Work task
Your answer should be only the lines below from the one with "Atoms count as" to the one with "(1) Yes, every", repeated exactly, ends included.

** Provided information follows **

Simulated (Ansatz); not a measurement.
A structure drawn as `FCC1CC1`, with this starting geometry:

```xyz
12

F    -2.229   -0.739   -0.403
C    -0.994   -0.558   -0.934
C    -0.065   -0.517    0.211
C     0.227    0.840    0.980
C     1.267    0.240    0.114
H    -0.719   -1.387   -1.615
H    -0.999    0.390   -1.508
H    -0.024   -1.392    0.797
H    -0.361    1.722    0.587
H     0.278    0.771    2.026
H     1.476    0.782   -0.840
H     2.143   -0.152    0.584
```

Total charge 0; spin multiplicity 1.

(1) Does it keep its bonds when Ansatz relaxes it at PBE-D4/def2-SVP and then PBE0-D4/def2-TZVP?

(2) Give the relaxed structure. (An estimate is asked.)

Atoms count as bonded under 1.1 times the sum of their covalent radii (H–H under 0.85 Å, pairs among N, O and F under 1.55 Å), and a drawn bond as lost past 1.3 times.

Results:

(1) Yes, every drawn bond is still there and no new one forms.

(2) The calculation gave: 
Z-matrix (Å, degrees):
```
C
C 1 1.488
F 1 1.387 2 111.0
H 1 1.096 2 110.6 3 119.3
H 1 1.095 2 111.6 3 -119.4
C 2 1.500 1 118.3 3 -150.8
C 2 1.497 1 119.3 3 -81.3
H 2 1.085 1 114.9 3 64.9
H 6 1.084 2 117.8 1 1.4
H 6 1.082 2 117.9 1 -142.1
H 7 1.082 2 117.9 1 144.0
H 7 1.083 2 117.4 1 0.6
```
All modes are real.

** End of Provided information **

Task response
Atoms count as bonded under 1.1 times the sum of their covalent radii (H–H under 0.85 Å, pairs among N, O and F under 1.55 Å), and a drawn bond as lost past 1.3 times.

Results:

(1) Yes, every drawn bond is still there and no new one forms.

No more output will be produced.